#### Work request
The answer is the complete listing below, written out again exactly.

------------------------------------------------------------

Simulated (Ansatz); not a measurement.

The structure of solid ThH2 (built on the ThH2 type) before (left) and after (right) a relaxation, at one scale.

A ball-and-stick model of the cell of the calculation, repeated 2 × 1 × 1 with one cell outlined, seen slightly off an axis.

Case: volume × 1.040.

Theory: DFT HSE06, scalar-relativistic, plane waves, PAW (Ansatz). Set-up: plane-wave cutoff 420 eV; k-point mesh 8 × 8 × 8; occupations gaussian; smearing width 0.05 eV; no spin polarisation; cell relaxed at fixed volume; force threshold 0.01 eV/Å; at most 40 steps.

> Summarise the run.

------------------------------------------------------------

#### Written answer
Simulated (Ansatz); not a measurement.

The structure of solid ThH2 (built on the ThH2 type) before (left) and after (right) a relaxation, at one scale.

A ball-and-stick model of the cell of the calculation, repeated 2 × 1 × 1 with one cell outlined, seen slightly off an axis.

Case: volume × 1.040.

Theory: DFT HSE06, scalar-relativistic, plane waves, PAW (Ansatz). Set-up: plane-wave cutoff 420 eV; k-point mesh 8 × 8 × 8; occupations gaussian; smearing width 0.05 eV; no spin polarisation; cell relaxed at fixed volume; force threshold 0.01 eV/Å; at most 40 steps.

> Summarise the run.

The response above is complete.